Work instruction => Give the records once more, exactly as they stand.

# # # # # # #
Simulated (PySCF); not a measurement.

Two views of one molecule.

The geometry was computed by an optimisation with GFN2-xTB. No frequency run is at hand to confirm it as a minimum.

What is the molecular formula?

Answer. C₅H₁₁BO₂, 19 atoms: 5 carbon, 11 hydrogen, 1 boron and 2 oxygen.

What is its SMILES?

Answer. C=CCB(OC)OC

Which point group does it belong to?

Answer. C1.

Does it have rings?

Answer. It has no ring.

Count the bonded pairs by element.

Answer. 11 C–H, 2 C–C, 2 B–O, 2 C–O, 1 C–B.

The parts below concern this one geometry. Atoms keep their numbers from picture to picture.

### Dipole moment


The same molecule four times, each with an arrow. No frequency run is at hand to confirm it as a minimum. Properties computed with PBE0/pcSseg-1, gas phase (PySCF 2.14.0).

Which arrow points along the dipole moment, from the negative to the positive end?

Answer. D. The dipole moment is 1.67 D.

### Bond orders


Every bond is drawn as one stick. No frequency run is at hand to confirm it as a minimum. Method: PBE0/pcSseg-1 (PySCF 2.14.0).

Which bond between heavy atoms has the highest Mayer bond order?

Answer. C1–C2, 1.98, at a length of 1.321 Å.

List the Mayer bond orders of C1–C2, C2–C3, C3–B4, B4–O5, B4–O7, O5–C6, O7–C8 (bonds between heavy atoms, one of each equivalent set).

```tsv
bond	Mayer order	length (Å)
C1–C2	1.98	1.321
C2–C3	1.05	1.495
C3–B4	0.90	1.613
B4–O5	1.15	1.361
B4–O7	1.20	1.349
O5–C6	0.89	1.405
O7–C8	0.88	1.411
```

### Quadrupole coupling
# # # # # # #

Written solution =>
Simulated (PySCF); not a measurement.

Two views of one molecule.

The geometry was computed by an optimisation with GFN2-xTB. No frequency run is at hand to confirm it as a minimum.

What is the molecular formula?

Answer. C₅H₁₁BO₂, 19 atoms: 5 carbon, 11 hydrogen, 1 boron and 2 oxygen.

What is its SMILES?

Answer. C=CCB(OC)OC

Which point group does it belong to?

Answer. C1.

Does it have rings?

Answer. It has no ring.

Count the bonded pairs by element.

Answer. 11 C–H, 2 C–C, 2 B–O, 2 C–O, 1 C–B.

The parts below concern this one geometry. Atoms keep their numbers from picture to picture.

### Dipole moment


The same molecule four times, each with an arrow. No frequency run is at hand to confirm it as a minimum. Properties computed with PBE0/pcSseg-1, gas phase (PySCF 2.14.0).

Which arrow points along the dipole moment, from the negative to the positive end?

Answer. D. The dipole moment is 1.67 D.

### Bond orders


Every bond is drawn as one stick. No frequency run is at hand to confirm it as a minimum. Method: PBE0/pcSseg-1 (PySCF 2.14.0).

Which bond between heavy atoms has the highest Mayer bond order?

Answer. C1–C2, 1.98, at a length of 1.321 Å.

List the Mayer bond orders of C1–C2, C2–C3, C3–B4, B4–O5, B4–O7, O5–C6, O7–C8 (bonds between heavy atoms, one of each equivalent set).

```tsv
bond	Mayer order	length (Å)
C1–C2	1.98	1.321
C2–C3	1.05	1.495
C3–B4	0.90	1.613
B4–O5	1.15	1.361
B4–O7	1.20	1.349
O5–C6	0.89	1.405
O7–C8	0.88	1.411
```

### Quadrupole coupling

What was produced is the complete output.